※

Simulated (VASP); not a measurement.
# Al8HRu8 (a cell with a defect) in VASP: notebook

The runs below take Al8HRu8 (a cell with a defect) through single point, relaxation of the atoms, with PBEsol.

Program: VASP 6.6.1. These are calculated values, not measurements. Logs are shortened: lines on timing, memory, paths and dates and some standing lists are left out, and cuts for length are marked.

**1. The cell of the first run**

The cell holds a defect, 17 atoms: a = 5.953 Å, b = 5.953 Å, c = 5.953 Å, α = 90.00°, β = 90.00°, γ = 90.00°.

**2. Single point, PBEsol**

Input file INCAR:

※

> _Work task_: The data must be retyped in full, exactly as it reads.

> _Result_:
Simulated (VASP); not a measurement.
# Al8HRu8 (a cell with a defect) in VASP: notebook

The runs below take Al8HRu8 (a cell with a defect) through single point, relaxation of the atoms, with PBEsol.

Program: VASP 6.6.1. These are calculated values, not measurements. Logs are shortened: lines on timing, memory, paths and dates and some standing lists are left out, and cuts for length are marked.

**1. The cell of the first run**

The cell holds a defect, 17 atoms: a = 5.953 Å, b = 5.953 Å, c = 5.953 Å, α = 90.00°, β = 90.00°, γ = 90.00°.

**2. Single point, PBEsol**

Input file INCAR:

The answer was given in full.